◆ Work request
Without a single alteration, write the listing out again.

◆ Data excerpts
====

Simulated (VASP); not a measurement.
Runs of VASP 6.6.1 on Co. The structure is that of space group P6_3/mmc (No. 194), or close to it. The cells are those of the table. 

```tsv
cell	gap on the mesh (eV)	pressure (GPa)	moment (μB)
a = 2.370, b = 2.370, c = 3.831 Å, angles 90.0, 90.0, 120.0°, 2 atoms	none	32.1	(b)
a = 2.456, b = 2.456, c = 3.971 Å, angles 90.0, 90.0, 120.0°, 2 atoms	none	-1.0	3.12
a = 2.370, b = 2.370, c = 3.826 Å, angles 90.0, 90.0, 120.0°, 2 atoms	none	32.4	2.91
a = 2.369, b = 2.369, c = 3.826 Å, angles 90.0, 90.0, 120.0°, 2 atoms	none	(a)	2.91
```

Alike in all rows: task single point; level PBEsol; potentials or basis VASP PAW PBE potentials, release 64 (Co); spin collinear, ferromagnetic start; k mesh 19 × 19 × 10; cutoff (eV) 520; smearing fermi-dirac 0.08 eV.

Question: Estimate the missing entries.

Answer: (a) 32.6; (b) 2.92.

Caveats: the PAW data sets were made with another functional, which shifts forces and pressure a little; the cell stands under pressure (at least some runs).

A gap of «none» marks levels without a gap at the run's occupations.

====

◆ Answer box
Simulated (VASP); not a measurement.
Runs of VASP 6.6.1 on Co. The structure is that of space group P6_3/mmc (No. 194), or close to it. The cells are those of the table. 

```tsv
cell	gap on the mesh (eV)	pressure (GPa)	moment (μB)
a = 2.370, b = 2.370, c = 3.831 Å, angles 90.0, 90.0, 120.0°, 2 atoms	none	32.1	(b)
a = 2.456, b = 2.456, c = 3.971 Å, angles 90.0, 90.0, 120.0°, 2 atoms	none	-1.0	3.12
a = 2.370, b = 2.370, c = 3.826 Å, angles 90.0, 90.0, 120.0°, 2 atoms	none	32.4	2.91
a = 2.369, b = 2.369, c = 3.826 Å, angles 90.0, 90.0, 120.0°, 2 atoms	none	(a)	2.91
```

Alike in all rows: task single point; level PBEsol; potentials or basis VASP PAW PBE potentials, release 64 (Co); spin collinear, ferromagnetic start; k mesh 19 × 19 × 10; cutoff (eV) 520; smearing fermi-dirac 0.08 eV.

Question: Estimate the missing entries.

Answer: (a) 32.6; (b) 2.92.

Caveats: the PAW data sets were made with another functional, which shifts forces and pressure a little; the cell stands under pressure (at least some runs).

A gap of «none» marks levels without a gap at the run's occupations.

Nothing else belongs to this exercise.